* [Required action] Up to and including the line with "Estimate VASP's values.", repeat every line of the listing exactly, beginning at the first.

* [Information]
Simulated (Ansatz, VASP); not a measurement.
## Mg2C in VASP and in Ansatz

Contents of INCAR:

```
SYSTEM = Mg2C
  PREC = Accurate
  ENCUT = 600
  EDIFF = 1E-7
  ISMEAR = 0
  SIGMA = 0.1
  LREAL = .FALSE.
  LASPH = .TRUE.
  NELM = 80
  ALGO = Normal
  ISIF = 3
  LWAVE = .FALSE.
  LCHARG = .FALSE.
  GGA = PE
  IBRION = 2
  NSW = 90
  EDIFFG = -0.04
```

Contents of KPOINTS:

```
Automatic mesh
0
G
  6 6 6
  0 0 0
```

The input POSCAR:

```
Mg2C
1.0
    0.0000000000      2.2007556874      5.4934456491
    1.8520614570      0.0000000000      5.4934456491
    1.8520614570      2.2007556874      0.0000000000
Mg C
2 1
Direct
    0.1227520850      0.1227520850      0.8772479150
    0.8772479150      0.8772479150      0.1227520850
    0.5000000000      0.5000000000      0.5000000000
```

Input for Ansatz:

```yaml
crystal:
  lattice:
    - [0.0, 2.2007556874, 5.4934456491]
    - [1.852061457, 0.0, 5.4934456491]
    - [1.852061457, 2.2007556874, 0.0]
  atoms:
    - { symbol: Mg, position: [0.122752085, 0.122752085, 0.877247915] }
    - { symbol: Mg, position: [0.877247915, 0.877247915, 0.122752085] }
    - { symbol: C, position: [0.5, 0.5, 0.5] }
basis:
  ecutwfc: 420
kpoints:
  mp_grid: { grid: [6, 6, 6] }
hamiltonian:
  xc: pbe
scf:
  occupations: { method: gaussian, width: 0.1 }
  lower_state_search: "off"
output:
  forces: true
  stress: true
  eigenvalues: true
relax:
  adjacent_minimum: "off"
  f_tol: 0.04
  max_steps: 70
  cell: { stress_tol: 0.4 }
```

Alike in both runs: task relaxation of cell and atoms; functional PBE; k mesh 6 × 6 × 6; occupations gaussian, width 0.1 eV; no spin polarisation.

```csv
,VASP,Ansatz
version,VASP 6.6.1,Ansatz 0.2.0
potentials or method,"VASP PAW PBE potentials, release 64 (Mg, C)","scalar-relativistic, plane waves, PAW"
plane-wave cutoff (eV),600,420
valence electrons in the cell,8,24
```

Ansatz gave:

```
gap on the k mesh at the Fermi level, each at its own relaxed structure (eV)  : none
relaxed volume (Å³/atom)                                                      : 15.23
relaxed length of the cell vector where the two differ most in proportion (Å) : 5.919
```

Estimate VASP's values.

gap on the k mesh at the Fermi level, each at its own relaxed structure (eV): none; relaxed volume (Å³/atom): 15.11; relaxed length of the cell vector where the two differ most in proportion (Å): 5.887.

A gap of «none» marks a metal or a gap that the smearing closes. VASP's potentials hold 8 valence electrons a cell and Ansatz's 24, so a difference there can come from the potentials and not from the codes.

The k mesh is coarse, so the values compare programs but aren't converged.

* [Task result]
Simulated (Ansatz, VASP); not a measurement.
## Mg2C in VASP and in Ansatz

Contents of INCAR:

```
SYSTEM = Mg2C
  PREC = Accurate
  ENCUT = 600
  EDIFF = 1E-7
  ISMEAR = 0
  SIGMA = 0.1
  LREAL = .FALSE.
  LASPH = .TRUE.
  NELM = 80
  ALGO = Normal
  ISIF = 3
  LWAVE = .FALSE.
  LCHARG = .FALSE.
  GGA = PE
  IBRION = 2
  NSW = 90
  EDIFFG = -0.04
```

Contents of KPOINTS:

```
Automatic mesh
0
G
  6 6 6
  0 0 0
```

The input POSCAR:

```
Mg2C
1.0
    0.0000000000      2.2007556874      5.4934456491
    1.8520614570      0.0000000000      5.4934456491
    1.8520614570      2.2007556874      0.0000000000
Mg C
2 1
Direct
    0.1227520850      0.1227520850      0.8772479150
    0.8772479150      0.8772479150      0.1227520850
    0.5000000000      0.5000000000      0.5000000000
```

Input for Ansatz:

```yaml
crystal:
  lattice:
    - [0.0, 2.2007556874, 5.4934456491]
    - [1.852061457, 0.0, 5.4934456491]
    - [1.852061457, 2.2007556874, 0.0]
  atoms:
    - { symbol: Mg, position: [0.122752085, 0.122752085, 0.877247915] }
    - { symbol: Mg, position: [0.877247915, 0.877247915, 0.122752085] }
    - { symbol: C, position: [0.5, 0.5, 0.5] }
basis:
  ecutwfc: 420
kpoints:
  mp_grid: { grid: [6, 6, 6] }
hamiltonian:
  xc: pbe
scf:
  occupations: { method: gaussian, width: 0.1 }
  lower_state_search: "off"
output:
  forces: true
  stress: true
  eigenvalues: true
relax:
  adjacent_minimum: "off"
  f_tol: 0.04
  max_steps: 70
  cell: { stress_tol: 0.4 }
```

Alike in both runs: task relaxation of cell and atoms; functional PBE; k mesh 6 × 6 × 6; occupations gaussian, width 0.1 eV; no spin polarisation.

```csv
,VASP,Ansatz
version,VASP 6.6.1,Ansatz 0.2.0
potentials or method,"VASP PAW PBE potentials, release 64 (Mg, C)","scalar-relativistic, plane waves, PAW"
plane-wave cutoff (eV),600,420
valence electrons in the cell,8,24
```

Ansatz gave:

```
gap on the k mesh at the Fermi level, each at its own relaxed structure (eV)  : none
relaxed volume (Å³/atom)                                                      : 15.23
relaxed length of the cell vector where the two differ most in proportion (Å) : 5.919
```

Estimate VASP's values.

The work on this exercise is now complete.